Assignment -> Repeat verbatim only the lines from the opening of the material below through the one that contains "Dipole correction: no".

Data extract ->
====

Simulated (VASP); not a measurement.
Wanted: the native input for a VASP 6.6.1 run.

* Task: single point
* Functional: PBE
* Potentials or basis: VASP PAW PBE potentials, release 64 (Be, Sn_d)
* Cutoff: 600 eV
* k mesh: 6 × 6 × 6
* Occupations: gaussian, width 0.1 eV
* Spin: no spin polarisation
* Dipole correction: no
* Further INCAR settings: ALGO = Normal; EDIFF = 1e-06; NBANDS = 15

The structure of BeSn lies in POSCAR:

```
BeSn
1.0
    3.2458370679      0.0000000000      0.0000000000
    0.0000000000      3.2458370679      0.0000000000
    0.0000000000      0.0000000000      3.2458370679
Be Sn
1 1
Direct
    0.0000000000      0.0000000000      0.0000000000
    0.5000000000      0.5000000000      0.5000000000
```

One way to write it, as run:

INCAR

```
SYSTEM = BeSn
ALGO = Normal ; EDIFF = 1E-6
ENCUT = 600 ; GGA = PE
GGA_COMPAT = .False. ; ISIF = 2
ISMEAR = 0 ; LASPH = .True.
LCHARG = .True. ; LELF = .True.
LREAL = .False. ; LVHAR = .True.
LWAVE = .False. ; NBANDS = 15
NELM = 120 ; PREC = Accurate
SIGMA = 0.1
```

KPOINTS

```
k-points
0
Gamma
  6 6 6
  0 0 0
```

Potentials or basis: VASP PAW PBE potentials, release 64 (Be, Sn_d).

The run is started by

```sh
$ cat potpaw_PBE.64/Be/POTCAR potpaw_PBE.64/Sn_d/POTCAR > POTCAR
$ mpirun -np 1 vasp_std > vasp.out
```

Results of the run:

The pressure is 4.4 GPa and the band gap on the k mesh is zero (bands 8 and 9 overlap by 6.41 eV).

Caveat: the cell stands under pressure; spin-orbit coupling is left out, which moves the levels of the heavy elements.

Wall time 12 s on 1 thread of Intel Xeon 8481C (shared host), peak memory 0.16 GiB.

====

Written answer ->
Simulated (VASP); not a measurement.
Wanted: the native input for a VASP 6.6.1 run.

* Task: single point
* Functional: PBE
* Potentials or basis: VASP PAW PBE potentials, release 64 (Be, Sn_d)
* Cutoff: 600 eV
* k mesh: 6 × 6 × 6
* Occupations: gaussian, width 0.1 eV
* Spin: no spin polarisation
* Dipole correction: no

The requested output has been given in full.